━━━━━━━━━━━━━━━━
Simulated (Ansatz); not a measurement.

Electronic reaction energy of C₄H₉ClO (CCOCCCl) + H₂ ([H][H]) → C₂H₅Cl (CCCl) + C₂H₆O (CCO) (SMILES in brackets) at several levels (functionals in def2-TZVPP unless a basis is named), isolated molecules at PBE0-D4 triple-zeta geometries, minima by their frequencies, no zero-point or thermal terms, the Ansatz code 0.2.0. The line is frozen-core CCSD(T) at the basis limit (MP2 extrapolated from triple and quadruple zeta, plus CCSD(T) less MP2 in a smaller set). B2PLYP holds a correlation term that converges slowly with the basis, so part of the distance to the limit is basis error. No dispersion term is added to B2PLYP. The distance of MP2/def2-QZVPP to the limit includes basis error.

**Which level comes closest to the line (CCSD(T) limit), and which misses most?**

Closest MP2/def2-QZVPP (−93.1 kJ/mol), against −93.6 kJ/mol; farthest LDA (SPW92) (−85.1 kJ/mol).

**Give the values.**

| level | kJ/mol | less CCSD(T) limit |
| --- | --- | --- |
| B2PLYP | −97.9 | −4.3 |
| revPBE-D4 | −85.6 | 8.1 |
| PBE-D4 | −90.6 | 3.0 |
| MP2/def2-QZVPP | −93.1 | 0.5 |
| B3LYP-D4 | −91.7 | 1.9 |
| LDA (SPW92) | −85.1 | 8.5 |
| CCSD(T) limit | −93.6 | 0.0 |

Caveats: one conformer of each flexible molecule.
━━━━━━━━━━━━━━━━

* [ACTION ITEM]:
In the listing above, find the line containing "B2PLYP | −97.9 | −4.3 |" and the line containing "limit | −93.6 | 0.0 |", then quote both, plus every line between them, exactly as written.

* [EXERCISE SOLUTION]:
| B2PLYP | −97.9 | −4.3 |
| revPBE-D4 | −85.6 | 8.1 |
| PBE-D4 | −90.6 | 3.0 |
| MP2/def2-QZVPP | −93.1 | 0.5 |
| B3LYP-D4 | −91.7 | 1.9 |
| LDA (SPW92) | −85.1 | 8.5 |
| CCSD(T) limit | −93.6 | 0.0 |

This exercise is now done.